#### [Data under study]
--
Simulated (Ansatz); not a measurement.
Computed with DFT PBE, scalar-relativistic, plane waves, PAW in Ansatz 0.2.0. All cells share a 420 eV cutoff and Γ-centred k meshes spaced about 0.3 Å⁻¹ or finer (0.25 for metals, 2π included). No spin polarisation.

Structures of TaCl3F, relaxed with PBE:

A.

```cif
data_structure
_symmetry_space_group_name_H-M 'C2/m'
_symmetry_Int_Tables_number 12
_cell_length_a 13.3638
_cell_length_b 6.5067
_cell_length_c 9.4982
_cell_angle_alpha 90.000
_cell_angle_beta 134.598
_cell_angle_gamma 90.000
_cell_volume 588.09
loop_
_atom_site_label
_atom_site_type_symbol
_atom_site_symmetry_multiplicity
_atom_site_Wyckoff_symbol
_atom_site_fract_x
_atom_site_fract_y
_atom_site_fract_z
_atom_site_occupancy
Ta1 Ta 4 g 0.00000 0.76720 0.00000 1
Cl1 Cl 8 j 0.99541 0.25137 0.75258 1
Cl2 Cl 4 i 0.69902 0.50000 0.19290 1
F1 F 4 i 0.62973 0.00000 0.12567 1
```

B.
--

#### [Action item]
Each line of the data should be given back exactly.

#### [Expected answer]
Simulated (Ansatz); not a measurement.
Computed with DFT PBE, scalar-relativistic, plane waves, PAW in Ansatz 0.2.0. All cells share a 420 eV cutoff and Γ-centred k meshes spaced about 0.3 Å⁻¹ or finer (0.25 for metals, 2π included). No spin polarisation.

Structures of TaCl3F, relaxed with PBE:

A.

```cif
data_structure
_symmetry_space_group_name_H-M 'C2/m'
_symmetry_Int_Tables_number 12
_cell_length_a 13.3638
_cell_length_b 6.5067
_cell_length_c 9.4982
_cell_angle_alpha 90.000
_cell_angle_beta 134.598
_cell_angle_gamma 90.000
_cell_volume 588.09
loop_
_atom_site_label
_atom_site_type_symbol
_atom_site_symmetry_multiplicity
_atom_site_Wyckoff_symbol
_atom_site_fract_x
_atom_site_fract_y
_atom_site_fract_z
_atom_site_occupancy
Ta1 Ta 4 g 0.00000 0.76720 0.00000 1
Cl1 Cl 8 j 0.99541 0.25137 0.75258 1
Cl2 Cl 4 i 0.69902 0.50000 0.19290 1
F1 F 4 i 0.62973 0.00000 0.12567 1
```

B.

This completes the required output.